### BRIEF
Without omitting anything, return the records precisely as given.

### AVAILABLE DATA
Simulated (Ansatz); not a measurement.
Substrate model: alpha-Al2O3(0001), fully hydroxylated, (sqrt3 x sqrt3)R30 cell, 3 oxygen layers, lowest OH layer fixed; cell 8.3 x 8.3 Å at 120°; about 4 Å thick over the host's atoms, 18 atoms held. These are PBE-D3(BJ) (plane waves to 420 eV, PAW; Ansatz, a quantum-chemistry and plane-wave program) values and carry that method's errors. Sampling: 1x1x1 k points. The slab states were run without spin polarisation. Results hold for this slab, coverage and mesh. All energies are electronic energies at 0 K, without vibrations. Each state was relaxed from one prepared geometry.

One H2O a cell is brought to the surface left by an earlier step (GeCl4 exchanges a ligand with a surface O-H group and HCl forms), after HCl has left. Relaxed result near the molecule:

### RESPONSE BOX
Simulated (Ansatz); not a measurement.
Substrate model: alpha-Al2O3(0001), fully hydroxylated, (sqrt3 x sqrt3)R30 cell, 3 oxygen layers, lowest OH layer fixed; cell 8.3 x 8.3 Å at 120°; about 4 Å thick over the host's atoms, 18 atoms held. These are PBE-D3(BJ) (plane waves to 420 eV, PAW; Ansatz, a quantum-chemistry and plane-wave program) values and carry that method's errors. Sampling: 1x1x1 k points. The slab states were run without spin polarisation. Results hold for this slab, coverage and mesh. All energies are electronic energies at 0 K, without vibrations. Each state was relaxed from one prepared geometry.

One H2O a cell is brought to the surface left by an earlier step (GeCl4 exchanges a ligand with a surface O-H group and HCl forms), after HCl has left. Relaxed result near the molecule:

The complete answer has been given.